BEGIN Data for review
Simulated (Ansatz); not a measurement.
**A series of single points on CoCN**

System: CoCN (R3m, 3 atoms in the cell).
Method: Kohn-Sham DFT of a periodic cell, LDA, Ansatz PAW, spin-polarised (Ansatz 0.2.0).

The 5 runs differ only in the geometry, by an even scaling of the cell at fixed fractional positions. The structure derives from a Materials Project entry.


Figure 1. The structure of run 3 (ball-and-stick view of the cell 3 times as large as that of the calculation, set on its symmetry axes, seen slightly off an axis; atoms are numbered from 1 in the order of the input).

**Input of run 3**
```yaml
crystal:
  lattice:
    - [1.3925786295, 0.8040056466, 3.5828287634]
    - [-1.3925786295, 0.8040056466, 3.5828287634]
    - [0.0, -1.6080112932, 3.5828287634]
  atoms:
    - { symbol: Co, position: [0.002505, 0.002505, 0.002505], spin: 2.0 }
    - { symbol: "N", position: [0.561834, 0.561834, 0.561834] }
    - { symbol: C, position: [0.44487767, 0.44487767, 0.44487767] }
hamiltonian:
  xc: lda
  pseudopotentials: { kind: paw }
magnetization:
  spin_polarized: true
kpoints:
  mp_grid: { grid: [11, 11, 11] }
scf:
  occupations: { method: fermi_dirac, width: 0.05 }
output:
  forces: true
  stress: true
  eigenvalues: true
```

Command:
END Data for review

== Activity ==
Give back the entire listing with every word intact.

== Your solution ==
Simulated (Ansatz); not a measurement.
**A series of single points on CoCN**

System: CoCN (R3m, 3 atoms in the cell).
Method: Kohn-Sham DFT of a periodic cell, LDA, Ansatz PAW, spin-polarised (Ansatz 0.2.0).

The 5 runs differ only in the geometry, by an even scaling of the cell at fixed fractional positions. The structure derives from a Materials Project entry.


Figure 1. The structure of run 3 (ball-and-stick view of the cell 3 times as large as that of the calculation, set on its symmetry axes, seen slightly off an axis; atoms are numbered from 1 in the order of the input).

**Input of run 3**
```yaml
crystal:
  lattice:
    - [1.3925786295, 0.8040056466, 3.5828287634]
    - [-1.3925786295, 0.8040056466, 3.5828287634]
    - [0.0, -1.6080112932, 3.5828287634]
  atoms:
    - { symbol: Co, position: [0.002505, 0.002505, 0.002505], spin: 2.0 }
    - { symbol: "N", position: [0.561834, 0.561834, 0.561834] }
    - { symbol: C, position: [0.44487767, 0.44487767, 0.44487767] }
hamiltonian:
  xc: lda
  pseudopotentials: { kind: paw }
magnetization:
  spin_polarized: true
kpoints:
  mp_grid: { grid: [11, 11, 11] }
scf:
  occupations: { method: fermi_dirac, width: 0.05 }
output:
  forces: true
  stress: true
  eigenvalues: true
```

Command:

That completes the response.